Start of MATERIAL SHOWN

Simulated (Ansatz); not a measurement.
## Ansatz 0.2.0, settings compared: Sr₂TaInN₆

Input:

End of MATERIAL SHOWN

● WORK INSTRUCTION: Please give an exact copy of every entry.

● YOUR RESPONSE:
Simulated (Ansatz); not a measurement.
## Ansatz 0.2.0, settings compared: Sr₂TaInN₆

Input:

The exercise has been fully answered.